Begin at the line containing "Electrons near each" in the data below and go on through the line containing "10 | 6.67 |", repeating each line exactly; include both ends and no other line.

>>

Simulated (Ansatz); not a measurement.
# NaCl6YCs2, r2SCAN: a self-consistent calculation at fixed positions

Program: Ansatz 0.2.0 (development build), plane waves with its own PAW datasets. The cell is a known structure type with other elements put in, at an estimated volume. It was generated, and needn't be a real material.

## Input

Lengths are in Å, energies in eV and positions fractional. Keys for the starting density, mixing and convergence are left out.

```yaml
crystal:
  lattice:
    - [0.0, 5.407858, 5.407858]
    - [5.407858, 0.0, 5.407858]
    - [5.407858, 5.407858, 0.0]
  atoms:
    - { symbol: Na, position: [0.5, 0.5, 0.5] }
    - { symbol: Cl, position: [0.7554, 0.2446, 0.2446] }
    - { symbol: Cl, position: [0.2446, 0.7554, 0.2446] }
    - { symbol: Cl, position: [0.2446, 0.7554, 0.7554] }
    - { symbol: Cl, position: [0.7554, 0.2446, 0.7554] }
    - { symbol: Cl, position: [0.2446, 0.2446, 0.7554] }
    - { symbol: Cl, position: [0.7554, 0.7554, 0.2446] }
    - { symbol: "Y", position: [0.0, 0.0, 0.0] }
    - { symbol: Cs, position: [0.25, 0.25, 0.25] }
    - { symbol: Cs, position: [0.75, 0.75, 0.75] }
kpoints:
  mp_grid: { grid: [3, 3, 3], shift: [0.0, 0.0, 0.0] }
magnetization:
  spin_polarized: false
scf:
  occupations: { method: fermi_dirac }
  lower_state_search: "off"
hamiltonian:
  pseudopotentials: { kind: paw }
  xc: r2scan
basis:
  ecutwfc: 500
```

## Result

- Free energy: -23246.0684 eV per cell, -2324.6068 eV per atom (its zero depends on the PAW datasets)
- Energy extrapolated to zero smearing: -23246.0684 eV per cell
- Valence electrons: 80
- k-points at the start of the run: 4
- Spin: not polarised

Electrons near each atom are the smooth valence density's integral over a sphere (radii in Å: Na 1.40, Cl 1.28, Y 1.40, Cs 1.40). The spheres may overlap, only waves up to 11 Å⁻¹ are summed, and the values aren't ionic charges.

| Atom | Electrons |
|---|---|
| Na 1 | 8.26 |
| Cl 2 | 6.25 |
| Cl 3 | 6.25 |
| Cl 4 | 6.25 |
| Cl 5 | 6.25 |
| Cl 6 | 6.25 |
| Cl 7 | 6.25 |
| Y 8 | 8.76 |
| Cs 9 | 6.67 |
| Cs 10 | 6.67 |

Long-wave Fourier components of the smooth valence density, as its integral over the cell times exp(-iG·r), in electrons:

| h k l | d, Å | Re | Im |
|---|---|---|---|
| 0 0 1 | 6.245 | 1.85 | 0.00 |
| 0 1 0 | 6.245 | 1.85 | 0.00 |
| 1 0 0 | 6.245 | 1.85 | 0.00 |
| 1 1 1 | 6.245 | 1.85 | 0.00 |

<<

- [TASK RESPONSE]
Electrons near each atom are the smooth valence density's integral over a sphere (radii in Å: Na 1.40, Cl 1.28, Y 1.40, Cs 1.40). The spheres may overlap, only waves up to 11 Å⁻¹ are summed, and the values aren't ionic charges.

| Atom | Electrons |
|---|---|
| Na 1 | 8.26 |
| Cl 2 | 6.25 |
| Cl 3 | 6.25 |
| Cl 4 | 6.25 |
| Cl 5 | 6.25 |
| Cl 6 | 6.25 |
| Cl 7 | 6.25 |
| Y 8 | 8.76 |
| Cs 9 | 6.67 |
| Cs 10 | 6.67 |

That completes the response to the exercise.